────────────────

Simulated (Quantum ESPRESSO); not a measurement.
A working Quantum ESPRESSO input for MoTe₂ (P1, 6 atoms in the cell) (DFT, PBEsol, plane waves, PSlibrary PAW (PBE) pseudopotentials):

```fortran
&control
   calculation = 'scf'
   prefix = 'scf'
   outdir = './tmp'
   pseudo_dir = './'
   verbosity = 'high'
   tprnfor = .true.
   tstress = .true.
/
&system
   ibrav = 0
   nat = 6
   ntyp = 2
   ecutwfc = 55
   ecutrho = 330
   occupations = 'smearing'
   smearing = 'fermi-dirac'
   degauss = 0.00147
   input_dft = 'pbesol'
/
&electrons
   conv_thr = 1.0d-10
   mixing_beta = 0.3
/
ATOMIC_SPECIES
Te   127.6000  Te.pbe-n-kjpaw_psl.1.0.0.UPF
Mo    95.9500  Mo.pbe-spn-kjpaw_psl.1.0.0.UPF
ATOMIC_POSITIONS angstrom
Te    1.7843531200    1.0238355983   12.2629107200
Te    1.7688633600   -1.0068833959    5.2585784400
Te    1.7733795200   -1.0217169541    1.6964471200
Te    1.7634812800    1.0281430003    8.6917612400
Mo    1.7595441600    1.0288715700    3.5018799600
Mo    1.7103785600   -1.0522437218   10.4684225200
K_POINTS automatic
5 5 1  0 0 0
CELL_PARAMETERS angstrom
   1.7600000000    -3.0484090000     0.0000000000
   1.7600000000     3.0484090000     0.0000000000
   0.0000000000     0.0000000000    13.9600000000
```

────────────────

Produce the whole listing once more, exactly.

Simulated (Quantum ESPRESSO); not a measurement.
A working Quantum ESPRESSO input for MoTe₂ (P1, 6 atoms in the cell) (DFT, PBEsol, plane waves, PSlibrary PAW (PBE) pseudopotentials):

```fortran
&control
   calculation = 'scf'
   prefix = 'scf'
   outdir = './tmp'
   pseudo_dir = './'
   verbosity = 'high'
   tprnfor = .true.
   tstress = .true.
/
&system
   ibrav = 0
   nat = 6
   ntyp = 2
   ecutwfc = 55
   ecutrho = 330
   occupations = 'smearing'
   smearing = 'fermi-dirac'
   degauss = 0.00147
   input_dft = 'pbesol'
/
&electrons
   conv_thr = 1.0d-10
   mixing_beta = 0.3
/
ATOMIC_SPECIES
Te   127.6000  Te.pbe-n-kjpaw_psl.1.0.0.UPF
Mo    95.9500  Mo.pbe-spn-kjpaw_psl.1.0.0.UPF
ATOMIC_POSITIONS angstrom
Te    1.7843531200    1.0238355983   12.2629107200
Te    1.7688633600   -1.0068833959    5.2585784400
Te    1.7733795200   -1.0217169541    1.6964471200
Te    1.7634812800    1.0281430003    8.6917612400
Mo    1.7595441600    1.0288715700    3.5018799600
Mo    1.7103785600   -1.0522437218   10.4684225200
K_POINTS automatic
5 5 1  0 0 0
CELL_PARAMETERS angstrom
   1.7600000000    -3.0484090000     0.0000000000
   1.7600000000     3.0484090000     0.0000000000
   0.0000000000     0.0000000000    13.9600000000
```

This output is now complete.